——————————

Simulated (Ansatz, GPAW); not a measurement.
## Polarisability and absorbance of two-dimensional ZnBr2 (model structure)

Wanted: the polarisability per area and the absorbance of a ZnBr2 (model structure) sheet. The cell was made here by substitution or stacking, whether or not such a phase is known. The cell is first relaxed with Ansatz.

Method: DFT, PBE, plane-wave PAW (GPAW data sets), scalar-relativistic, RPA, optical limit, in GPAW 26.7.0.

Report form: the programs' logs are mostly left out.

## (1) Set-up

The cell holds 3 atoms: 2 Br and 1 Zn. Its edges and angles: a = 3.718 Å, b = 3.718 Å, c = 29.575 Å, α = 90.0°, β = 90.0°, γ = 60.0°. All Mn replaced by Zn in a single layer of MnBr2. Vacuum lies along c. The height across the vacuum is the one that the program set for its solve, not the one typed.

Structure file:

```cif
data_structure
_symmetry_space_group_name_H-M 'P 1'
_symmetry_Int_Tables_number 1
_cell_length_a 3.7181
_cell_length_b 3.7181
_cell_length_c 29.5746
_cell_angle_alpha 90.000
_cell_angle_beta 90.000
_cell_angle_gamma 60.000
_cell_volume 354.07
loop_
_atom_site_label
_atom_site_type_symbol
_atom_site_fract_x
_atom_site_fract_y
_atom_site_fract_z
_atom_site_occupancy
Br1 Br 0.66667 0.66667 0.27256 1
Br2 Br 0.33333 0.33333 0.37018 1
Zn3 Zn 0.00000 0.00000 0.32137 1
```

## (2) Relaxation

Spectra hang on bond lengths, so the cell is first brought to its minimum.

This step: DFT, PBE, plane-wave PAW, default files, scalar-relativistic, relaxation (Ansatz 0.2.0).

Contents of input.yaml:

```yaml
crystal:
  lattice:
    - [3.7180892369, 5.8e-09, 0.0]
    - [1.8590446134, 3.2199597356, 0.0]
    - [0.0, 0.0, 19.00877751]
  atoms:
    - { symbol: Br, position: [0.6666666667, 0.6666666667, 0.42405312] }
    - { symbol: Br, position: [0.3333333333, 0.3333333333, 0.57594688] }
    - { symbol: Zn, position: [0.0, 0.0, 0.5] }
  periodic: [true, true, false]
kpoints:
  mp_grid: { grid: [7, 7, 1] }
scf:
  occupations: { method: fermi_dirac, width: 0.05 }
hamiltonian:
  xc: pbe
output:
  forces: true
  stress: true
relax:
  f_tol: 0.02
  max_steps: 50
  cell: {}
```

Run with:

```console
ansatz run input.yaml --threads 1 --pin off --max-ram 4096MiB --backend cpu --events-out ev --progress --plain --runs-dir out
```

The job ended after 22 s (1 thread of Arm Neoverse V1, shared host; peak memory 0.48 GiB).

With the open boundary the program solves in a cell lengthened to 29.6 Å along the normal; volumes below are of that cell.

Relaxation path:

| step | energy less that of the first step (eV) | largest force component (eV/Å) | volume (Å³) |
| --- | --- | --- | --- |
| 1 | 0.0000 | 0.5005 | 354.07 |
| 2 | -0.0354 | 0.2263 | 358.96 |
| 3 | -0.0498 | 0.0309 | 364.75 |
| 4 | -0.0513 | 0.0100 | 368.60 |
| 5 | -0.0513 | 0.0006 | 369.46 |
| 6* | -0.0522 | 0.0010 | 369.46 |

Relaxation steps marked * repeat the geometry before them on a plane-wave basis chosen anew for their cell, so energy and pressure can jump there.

——————————

**WORK INSTRUCTION:** Exactly as written, please reproduce the lines from the first line of the data to the line containing "Report form: the", inclusive, and nothing else.

**TASK OUTPUT:**
Simulated (Ansatz, GPAW); not a measurement.
## Polarisability and absorbance of two-dimensional ZnBr2 (model structure)

Wanted: the polarisability per area and the absorbance of a ZnBr2 (model structure) sheet. The cell was made here by substitution or stacking, whether or not such a phase is known. The cell is first relaxed with Ansatz.

Method: DFT, PBE, plane-wave PAW (GPAW data sets), scalar-relativistic, RPA, optical limit, in GPAW 26.7.0.

Report form: the programs' logs are mostly left out.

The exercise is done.